*Extracted records*.
•••••

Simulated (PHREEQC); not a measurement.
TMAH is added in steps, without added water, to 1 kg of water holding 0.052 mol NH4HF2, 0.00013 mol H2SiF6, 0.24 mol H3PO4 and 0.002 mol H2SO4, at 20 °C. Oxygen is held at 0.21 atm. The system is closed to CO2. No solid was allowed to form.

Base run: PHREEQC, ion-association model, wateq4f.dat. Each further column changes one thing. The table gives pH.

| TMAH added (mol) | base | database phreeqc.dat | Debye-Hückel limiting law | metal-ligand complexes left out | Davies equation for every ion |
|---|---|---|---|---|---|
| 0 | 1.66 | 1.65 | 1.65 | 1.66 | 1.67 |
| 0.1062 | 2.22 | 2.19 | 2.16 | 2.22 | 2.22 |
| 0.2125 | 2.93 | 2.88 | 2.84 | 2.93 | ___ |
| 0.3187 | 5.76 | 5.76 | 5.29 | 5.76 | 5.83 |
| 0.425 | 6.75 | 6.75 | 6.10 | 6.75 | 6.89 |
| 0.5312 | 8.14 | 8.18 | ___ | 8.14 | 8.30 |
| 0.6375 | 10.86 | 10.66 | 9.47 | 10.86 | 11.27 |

•••••

Output the full listing above without altering a single word.

Simulated (PHREEQC); not a measurement.
TMAH is added in steps, without added water, to 1 kg of water holding 0.052 mol NH4HF2, 0.00013 mol H2SiF6, 0.24 mol H3PO4 and 0.002 mol H2SO4, at 20 °C. Oxygen is held at 0.21 atm. The system is closed to CO2. No solid was allowed to form.

Base run: PHREEQC, ion-association model, wateq4f.dat. Each further column changes one thing. The table gives pH.

| TMAH added (mol) | base | database phreeqc.dat | Debye-Hückel limiting law | metal-ligand complexes left out | Davies equation for every ion |
|---|---|---|---|---|---|
| 0 | 1.66 | 1.65 | 1.65 | 1.66 | 1.67 |
| 0.1062 | 2.22 | 2.19 | 2.16 | 2.22 | 2.22 |
| 0.2125 | 2.93 | 2.88 | 2.84 | 2.93 | ___ |
| 0.3187 | 5.76 | 5.76 | 5.29 | 5.76 | 5.83 |
| 0.425 | 6.75 | 6.75 | 6.10 | 6.75 | 6.89 |
| 0.5312 | 8.14 | 8.18 | ___ | 8.14 | 8.30 |
| 0.6375 | 10.86 | 10.66 | 9.47 | 10.86 | 11.27 |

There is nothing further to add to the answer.